*** Record set Section Begins ***

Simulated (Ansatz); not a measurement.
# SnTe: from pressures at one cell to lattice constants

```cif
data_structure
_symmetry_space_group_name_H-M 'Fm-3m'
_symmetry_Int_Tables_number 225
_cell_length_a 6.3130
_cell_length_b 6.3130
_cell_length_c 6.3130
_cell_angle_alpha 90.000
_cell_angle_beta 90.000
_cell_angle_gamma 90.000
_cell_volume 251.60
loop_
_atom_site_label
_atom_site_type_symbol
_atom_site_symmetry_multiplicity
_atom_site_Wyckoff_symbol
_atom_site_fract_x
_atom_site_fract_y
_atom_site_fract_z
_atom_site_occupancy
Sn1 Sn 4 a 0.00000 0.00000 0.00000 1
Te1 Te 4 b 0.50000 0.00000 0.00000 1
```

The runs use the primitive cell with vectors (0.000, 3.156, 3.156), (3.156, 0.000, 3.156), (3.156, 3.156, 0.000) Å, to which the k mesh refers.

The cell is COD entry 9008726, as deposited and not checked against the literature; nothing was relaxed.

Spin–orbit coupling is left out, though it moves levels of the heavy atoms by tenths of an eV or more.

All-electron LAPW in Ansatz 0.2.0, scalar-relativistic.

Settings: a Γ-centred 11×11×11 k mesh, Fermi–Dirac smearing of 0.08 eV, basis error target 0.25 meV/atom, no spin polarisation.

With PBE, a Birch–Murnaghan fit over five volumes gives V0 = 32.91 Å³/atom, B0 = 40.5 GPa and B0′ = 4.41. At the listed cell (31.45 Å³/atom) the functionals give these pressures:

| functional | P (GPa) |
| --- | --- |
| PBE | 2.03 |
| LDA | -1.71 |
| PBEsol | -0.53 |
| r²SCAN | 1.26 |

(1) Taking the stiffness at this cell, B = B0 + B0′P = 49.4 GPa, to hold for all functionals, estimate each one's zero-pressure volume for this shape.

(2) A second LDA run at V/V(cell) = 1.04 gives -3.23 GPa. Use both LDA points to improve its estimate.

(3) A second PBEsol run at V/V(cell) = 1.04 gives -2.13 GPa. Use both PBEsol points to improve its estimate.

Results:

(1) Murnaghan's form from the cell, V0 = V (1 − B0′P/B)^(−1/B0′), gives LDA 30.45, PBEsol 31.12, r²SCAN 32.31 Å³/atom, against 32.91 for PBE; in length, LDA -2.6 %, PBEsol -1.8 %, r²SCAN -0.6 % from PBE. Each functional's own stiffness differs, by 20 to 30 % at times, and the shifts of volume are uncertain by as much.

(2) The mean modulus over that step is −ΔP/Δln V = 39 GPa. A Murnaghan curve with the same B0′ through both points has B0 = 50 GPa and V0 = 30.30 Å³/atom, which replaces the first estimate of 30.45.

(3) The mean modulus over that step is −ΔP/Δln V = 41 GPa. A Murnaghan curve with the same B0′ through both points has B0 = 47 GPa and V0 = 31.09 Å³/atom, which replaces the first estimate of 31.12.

*** Record set Section Ends ***

**Activity:**
Reproduce, line for line, the material, starting at its first line, and end once the line holding "Settings: a Γ-centred" has been output.

**Exercise solution:**
Simulated (Ansatz); not a measurement.
# SnTe: from pressures at one cell to lattice constants

```cif
data_structure
_symmetry_space_group_name_H-M 'Fm-3m'
_symmetry_Int_Tables_number 225
_cell_length_a 6.3130
_cell_length_b 6.3130
_cell_length_c 6.3130
_cell_angle_alpha 90.000
_cell_angle_beta 90.000
_cell_angle_gamma 90.000
_cell_volume 251.60
loop_
_atom_site_label
_atom_site_type_symbol
_atom_site_symmetry_multiplicity
_atom_site_Wyckoff_symbol
_atom_site_fract_x
_atom_site_fract_y
_atom_site_fract_z
_atom_site_occupancy
Sn1 Sn 4 a 0.00000 0.00000 0.00000 1
Te1 Te 4 b 0.50000 0.00000 0.00000 1
```

The runs use the primitive cell with vectors (0.000, 3.156, 3.156), (3.156, 0.000, 3.156), (3.156, 3.156, 0.000) Å, to which the k mesh refers.

The cell is COD entry 9008726, as deposited and not checked against the literature; nothing was relaxed.

Spin–orbit coupling is left out, though it moves levels of the heavy atoms by tenths of an eV or more.

All-electron LAPW in Ansatz 0.2.0, scalar-relativistic.

Settings: a Γ-centred 11×11×11 k mesh, Fermi–Dirac smearing of 0.08 eV, basis error target 0.25 meV/atom, no spin polarisation.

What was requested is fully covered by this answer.